(Beginning of DATA UNDER STUDY)

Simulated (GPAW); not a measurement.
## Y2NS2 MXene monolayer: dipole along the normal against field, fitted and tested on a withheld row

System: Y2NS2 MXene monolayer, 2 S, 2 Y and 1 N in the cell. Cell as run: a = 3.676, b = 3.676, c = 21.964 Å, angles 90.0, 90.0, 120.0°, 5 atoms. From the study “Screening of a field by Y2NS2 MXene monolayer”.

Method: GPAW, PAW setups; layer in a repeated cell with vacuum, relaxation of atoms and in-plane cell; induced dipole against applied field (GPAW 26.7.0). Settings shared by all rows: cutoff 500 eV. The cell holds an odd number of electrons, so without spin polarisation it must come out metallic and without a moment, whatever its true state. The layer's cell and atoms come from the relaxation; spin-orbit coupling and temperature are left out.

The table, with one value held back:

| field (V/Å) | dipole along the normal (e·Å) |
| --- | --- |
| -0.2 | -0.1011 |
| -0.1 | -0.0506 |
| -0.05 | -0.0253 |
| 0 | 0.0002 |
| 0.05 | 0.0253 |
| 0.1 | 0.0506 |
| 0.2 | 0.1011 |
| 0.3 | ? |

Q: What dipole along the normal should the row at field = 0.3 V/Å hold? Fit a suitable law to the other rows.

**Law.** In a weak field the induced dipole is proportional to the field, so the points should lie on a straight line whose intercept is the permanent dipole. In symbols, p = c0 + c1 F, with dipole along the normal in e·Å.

(End of DATA UNDER STUDY)

REQUIREMENT
An exact copy of every record above is what's needed here.

WRITTEN ANSWER
Simulated (GPAW); not a measurement.
## Y2NS2 MXene monolayer: dipole along the normal against field, fitted and tested on a withheld row

System: Y2NS2 MXene monolayer, 2 S, 2 Y and 1 N in the cell. Cell as run: a = 3.676, b = 3.676, c = 21.964 Å, angles 90.0, 90.0, 120.0°, 5 atoms. From the study “Screening of a field by Y2NS2 MXene monolayer”.

Method: GPAW, PAW setups; layer in a repeated cell with vacuum, relaxation of atoms and in-plane cell; induced dipole against applied field (GPAW 26.7.0). Settings shared by all rows: cutoff 500 eV. The cell holds an odd number of electrons, so without spin polarisation it must come out metallic and without a moment, whatever its true state. The layer's cell and atoms come from the relaxation; spin-orbit coupling and temperature are left out.

The table, with one value held back:

| field (V/Å) | dipole along the normal (e·Å) |
| --- | --- |
| -0.2 | -0.1011 |
| -0.1 | -0.0506 |
| -0.05 | -0.0253 |
| 0 | 0.0002 |
| 0.05 | 0.0253 |
| 0.1 | 0.0506 |
| 0.2 | 0.1011 |
| 0.3 | ? |

Q: What dipole along the normal should the row at field = 0.3 V/Å hold? Fit a suitable law to the other rows.

**Law.** In a weak field the induced dipole is proportional to the field, so the points should lie on a straight line whose intercept is the permanent dipole. In symbols, p = c0 + c1 F, with dipole along the normal in e·Å.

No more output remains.